=== Stored data ===
◇ ◇ ◇

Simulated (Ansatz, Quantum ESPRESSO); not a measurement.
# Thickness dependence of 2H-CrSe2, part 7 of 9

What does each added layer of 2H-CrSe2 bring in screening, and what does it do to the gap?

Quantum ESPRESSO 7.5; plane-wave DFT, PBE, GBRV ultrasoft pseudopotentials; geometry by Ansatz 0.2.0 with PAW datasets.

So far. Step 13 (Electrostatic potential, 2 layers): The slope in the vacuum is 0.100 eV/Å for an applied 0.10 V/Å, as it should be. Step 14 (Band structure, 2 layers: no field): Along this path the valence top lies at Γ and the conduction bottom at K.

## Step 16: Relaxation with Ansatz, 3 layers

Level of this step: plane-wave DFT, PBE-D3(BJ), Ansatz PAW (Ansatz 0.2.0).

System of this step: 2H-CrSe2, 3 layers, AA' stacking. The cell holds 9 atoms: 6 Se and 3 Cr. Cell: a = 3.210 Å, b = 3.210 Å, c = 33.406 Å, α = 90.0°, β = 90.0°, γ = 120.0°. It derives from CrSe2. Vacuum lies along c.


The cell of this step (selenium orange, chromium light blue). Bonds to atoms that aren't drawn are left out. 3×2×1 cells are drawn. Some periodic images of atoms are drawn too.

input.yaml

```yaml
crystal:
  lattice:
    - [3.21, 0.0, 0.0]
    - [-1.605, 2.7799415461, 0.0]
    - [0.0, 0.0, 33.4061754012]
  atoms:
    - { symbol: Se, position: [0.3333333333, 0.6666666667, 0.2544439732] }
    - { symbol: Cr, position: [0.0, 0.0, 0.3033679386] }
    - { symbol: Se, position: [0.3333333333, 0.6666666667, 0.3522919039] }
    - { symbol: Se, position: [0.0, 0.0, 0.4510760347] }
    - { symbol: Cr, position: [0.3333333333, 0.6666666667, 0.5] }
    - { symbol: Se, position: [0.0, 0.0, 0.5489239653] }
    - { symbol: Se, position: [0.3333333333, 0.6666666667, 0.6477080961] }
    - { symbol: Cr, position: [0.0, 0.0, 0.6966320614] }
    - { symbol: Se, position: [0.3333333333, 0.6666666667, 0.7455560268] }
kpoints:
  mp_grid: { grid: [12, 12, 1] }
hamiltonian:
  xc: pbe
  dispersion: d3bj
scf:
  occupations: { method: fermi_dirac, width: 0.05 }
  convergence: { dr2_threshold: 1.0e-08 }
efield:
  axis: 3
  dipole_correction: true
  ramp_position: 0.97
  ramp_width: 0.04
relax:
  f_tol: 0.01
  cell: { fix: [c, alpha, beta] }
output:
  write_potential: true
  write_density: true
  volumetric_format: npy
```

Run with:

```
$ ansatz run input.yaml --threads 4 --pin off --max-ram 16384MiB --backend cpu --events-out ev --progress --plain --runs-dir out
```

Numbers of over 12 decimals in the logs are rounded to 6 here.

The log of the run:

◇ ◇ ◇

=== Required action ===
Could you return, word for word, only the lines running from the first line of the material above to the line that contains "The cell of", inclusive?

=== Reply ===
Simulated (Ansatz, Quantum ESPRESSO); not a measurement.
# Thickness dependence of 2H-CrSe2, part 7 of 9

What does each added layer of 2H-CrSe2 bring in screening, and what does it do to the gap?

Quantum ESPRESSO 7.5; plane-wave DFT, PBE, GBRV ultrasoft pseudopotentials; geometry by Ansatz 0.2.0 with PAW datasets.

So far. Step 13 (Electrostatic potential, 2 layers): The slope in the vacuum is 0.100 eV/Å for an applied 0.10 V/Å, as it should be. Step 14 (Band structure, 2 layers: no field): Along this path the valence top lies at Γ and the conduction bottom at K.

## Step 16: Relaxation with Ansatz, 3 layers

Level of this step: plane-wave DFT, PBE-D3(BJ), Ansatz PAW (Ansatz 0.2.0).

System of this step: 2H-CrSe2, 3 layers, AA' stacking. The cell holds 9 atoms: 6 Se and 3 Cr. Cell: a = 3.210 Å, b = 3.210 Å, c = 33.406 Å, α = 90.0°, β = 90.0°, γ = 120.0°. It derives from CrSe2. Vacuum lies along c.


The cell of this step (selenium orange, chromium light blue). Bonds to atoms that aren't drawn are left out. 3×2×1 cells are drawn. Some periodic images of atoms are drawn too.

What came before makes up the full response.